[Provided information]
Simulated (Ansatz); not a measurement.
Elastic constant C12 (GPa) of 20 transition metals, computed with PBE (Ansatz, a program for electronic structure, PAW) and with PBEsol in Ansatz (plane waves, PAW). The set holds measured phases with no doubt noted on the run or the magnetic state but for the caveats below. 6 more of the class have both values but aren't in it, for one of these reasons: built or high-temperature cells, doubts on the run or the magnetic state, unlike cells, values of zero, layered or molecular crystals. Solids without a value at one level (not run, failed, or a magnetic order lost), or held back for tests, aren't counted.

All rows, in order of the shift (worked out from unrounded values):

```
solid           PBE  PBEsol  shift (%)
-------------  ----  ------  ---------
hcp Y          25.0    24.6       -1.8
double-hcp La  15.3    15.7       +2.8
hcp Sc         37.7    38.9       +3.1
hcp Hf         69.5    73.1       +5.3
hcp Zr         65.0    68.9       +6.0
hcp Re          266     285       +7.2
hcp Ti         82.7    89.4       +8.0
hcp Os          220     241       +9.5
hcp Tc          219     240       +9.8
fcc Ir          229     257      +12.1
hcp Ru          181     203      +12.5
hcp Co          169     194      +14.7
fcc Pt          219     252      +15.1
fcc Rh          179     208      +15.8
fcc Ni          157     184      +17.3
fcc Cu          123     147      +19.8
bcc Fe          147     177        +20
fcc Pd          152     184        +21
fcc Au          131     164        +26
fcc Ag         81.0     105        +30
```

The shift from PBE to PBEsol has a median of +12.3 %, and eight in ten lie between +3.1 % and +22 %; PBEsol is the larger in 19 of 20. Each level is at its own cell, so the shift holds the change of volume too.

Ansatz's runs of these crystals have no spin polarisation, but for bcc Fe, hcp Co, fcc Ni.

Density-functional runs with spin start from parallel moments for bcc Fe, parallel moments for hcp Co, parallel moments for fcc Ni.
[/Provided information]

What you return must be the lines above that run from the line with "All rows, in" to the line with "Ansatz's runs of", inclusive, each copied exactly.

All rows, in order of the shift (worked out from unrounded values):

```
solid           PBE  PBEsol  shift (%)
-------------  ----  ------  ---------
hcp Y          25.0    24.6       -1.8
double-hcp La  15.3    15.7       +2.8
hcp Sc         37.7    38.9       +3.1
hcp Hf         69.5    73.1       +5.3
hcp Zr         65.0    68.9       +6.0
hcp Re          266     285       +7.2
hcp Ti         82.7    89.4       +8.0
hcp Os          220     241       +9.5
hcp Tc          219     240       +9.8
fcc Ir          229     257      +12.1
hcp Ru          181     203      +12.5
hcp Co          169     194      +14.7
fcc Pt          219     252      +15.1
fcc Rh          179     208      +15.8
fcc Ni          157     184      +17.3
fcc Cu          123     147      +19.8
bcc Fe          147     177        +20
fcc Pd          152     184        +21
fcc Au          131     164        +26
fcc Ag         81.0     105        +30
```

The shift from PBE to PBEsol has a median of +12.3 %, and eight in ten lie between +3.1 % and +22 %; PBEsol is the larger in 19 of 20. Each level is at its own cell, so the shift holds the change of volume too.

Ansatz's runs of these crystals have no spin polarisation, but for bcc Fe, hcp Co, fcc Ni.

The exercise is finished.